GIVEN ENTRIES:
◇ ◇ ◇ ◇
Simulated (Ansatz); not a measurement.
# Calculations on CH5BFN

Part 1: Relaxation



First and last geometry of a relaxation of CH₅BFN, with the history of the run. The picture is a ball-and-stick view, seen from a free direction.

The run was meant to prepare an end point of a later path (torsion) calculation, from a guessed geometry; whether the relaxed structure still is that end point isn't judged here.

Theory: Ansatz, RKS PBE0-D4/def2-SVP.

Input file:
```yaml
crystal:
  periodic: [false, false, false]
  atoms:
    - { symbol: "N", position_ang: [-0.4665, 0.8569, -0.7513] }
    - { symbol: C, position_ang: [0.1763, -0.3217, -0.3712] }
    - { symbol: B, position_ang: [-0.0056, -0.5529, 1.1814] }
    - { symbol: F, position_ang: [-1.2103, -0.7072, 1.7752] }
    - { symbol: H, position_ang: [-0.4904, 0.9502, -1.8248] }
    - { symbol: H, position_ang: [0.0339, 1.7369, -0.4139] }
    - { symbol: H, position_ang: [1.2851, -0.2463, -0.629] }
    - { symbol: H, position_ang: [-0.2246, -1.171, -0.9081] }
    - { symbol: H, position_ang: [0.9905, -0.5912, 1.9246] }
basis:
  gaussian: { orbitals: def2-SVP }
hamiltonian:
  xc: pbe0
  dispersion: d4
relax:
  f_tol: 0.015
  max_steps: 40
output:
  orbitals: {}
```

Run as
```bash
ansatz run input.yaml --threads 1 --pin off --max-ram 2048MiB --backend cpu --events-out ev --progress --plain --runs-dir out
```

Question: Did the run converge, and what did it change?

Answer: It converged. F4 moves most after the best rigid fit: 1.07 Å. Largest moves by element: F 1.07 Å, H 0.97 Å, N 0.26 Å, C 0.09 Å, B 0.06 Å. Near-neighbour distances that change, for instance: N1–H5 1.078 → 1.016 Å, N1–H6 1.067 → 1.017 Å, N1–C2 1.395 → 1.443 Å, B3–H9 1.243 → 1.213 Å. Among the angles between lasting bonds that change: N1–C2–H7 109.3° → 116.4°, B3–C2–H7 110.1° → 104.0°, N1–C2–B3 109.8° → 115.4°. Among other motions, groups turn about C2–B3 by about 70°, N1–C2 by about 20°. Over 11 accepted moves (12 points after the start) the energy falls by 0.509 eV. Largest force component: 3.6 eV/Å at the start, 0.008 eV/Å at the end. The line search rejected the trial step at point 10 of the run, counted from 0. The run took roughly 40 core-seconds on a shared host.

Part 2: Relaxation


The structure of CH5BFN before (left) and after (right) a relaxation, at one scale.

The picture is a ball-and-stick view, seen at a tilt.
◇ ◇ ◇ ◇

Copy the records above exactly, please, but only from the first line through the line containing "Question: Did the".

SOLUTION:
Simulated (Ansatz); not a measurement.
# Calculations on CH5BFN

Part 1: Relaxation



First and last geometry of a relaxation of CH₅BFN, with the history of the run. The picture is a ball-and-stick view, seen from a free direction.

The run was meant to prepare an end point of a later path (torsion) calculation, from a guessed geometry; whether the relaxed structure still is that end point isn't judged here.

Theory: Ansatz, RKS PBE0-D4/def2-SVP.

Input file:
```yaml
crystal:
  periodic: [false, false, false]
  atoms:
    - { symbol: "N", position_ang: [-0.4665, 0.8569, -0.7513] }
    - { symbol: C, position_ang: [0.1763, -0.3217, -0.3712] }
    - { symbol: B, position_ang: [-0.0056, -0.5529, 1.1814] }
    - { symbol: F, position_ang: [-1.2103, -0.7072, 1.7752] }
    - { symbol: H, position_ang: [-0.4904, 0.9502, -1.8248] }
    - { symbol: H, position_ang: [0.0339, 1.7369, -0.4139] }
    - { symbol: H, position_ang: [1.2851, -0.2463, -0.629] }
    - { symbol: H, position_ang: [-0.2246, -1.171, -0.9081] }
    - { symbol: H, position_ang: [0.9905, -0.5912, 1.9246] }
basis:
  gaussian: { orbitals: def2-SVP }
hamiltonian:
  xc: pbe0
  dispersion: d4
relax:
  f_tol: 0.015
  max_steps: 40
output:
  orbitals: {}
```

Run as
```bash
ansatz run input.yaml --threads 1 --pin off --max-ram 2048MiB --backend cpu --events-out ev --progress --plain --runs-dir out
```

Question: Did the run converge, and what did it change?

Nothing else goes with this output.